Extracted entries:
━━━━━━━━━━
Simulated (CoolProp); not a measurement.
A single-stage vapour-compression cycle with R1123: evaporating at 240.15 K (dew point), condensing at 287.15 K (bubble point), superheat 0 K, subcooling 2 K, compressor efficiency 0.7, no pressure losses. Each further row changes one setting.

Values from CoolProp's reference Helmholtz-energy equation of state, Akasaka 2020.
━━━━━━━━━━

Task item:
Print the material in full. Keep it exactly as it is.

Response:
Simulated (CoolProp); not a measurement.
A single-stage vapour-compression cycle with R1123: evaporating at 240.15 K (dew point), condensing at 287.15 K (bubble point), superheat 0 K, subcooling 2 K, compressor efficiency 0.7, no pressure losses. Each further row changes one setting.

Values from CoolProp's reference Helmholtz-energy equation of state, Akasaka 2020.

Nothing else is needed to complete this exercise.